▶ _Requirement_: Word for word, return the lines from the top of the listing to the line containing "gap (metallic) |", both ends included, and no others.

**** Provided material
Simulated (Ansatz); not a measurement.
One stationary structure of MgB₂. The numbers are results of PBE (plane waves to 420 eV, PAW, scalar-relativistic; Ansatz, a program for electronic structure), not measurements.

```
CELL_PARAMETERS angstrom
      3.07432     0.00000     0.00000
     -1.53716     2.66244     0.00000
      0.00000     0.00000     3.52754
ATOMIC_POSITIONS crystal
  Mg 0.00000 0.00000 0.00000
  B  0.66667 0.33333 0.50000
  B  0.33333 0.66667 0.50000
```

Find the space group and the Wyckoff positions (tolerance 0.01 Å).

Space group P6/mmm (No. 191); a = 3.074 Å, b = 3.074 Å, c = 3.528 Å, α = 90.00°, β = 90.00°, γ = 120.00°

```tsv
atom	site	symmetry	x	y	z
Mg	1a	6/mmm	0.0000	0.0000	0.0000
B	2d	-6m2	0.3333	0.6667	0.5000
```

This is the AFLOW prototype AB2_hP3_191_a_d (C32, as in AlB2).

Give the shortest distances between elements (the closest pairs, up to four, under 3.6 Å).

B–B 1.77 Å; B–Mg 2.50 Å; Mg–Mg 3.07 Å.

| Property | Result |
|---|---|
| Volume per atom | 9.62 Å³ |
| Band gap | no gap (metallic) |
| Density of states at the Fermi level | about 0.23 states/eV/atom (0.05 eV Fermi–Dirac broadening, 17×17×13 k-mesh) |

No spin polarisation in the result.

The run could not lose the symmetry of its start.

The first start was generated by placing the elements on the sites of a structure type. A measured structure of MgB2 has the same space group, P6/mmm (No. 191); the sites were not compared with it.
********

▶ _Exercise answer_:
Simulated (Ansatz); not a measurement.
One stationary structure of MgB₂. The numbers are results of PBE (plane waves to 420 eV, PAW, scalar-relativistic; Ansatz, a program for electronic structure), not measurements.

```
CELL_PARAMETERS angstrom
      3.07432     0.00000     0.00000
     -1.53716     2.66244     0.00000
      0.00000     0.00000     3.52754
ATOMIC_POSITIONS crystal
  Mg 0.00000 0.00000 0.00000
  B  0.66667 0.33333 0.50000
  B  0.33333 0.66667 0.50000
```

Find the space group and the Wyckoff positions (tolerance 0.01 Å).

Space group P6/mmm (No. 191); a = 3.074 Å, b = 3.074 Å, c = 3.528 Å, α = 90.00°, β = 90.00°, γ = 120.00°

```tsv
atom	site	symmetry	x	y	z
Mg	1a	6/mmm	0.0000	0.0000	0.0000
B	2d	-6m2	0.3333	0.6667	0.5000
```

This is the AFLOW prototype AB2_hP3_191_a_d (C32, as in AlB2).

Give the shortest distances between elements (the closest pairs, up to four, under 3.6 Å).

B–B 1.77 Å; B–Mg 2.50 Å; Mg–Mg 3.07 Å.

| Property | Result |
|---|---|
| Volume per atom | 9.62 Å³ |
| Band gap | no gap (metallic) |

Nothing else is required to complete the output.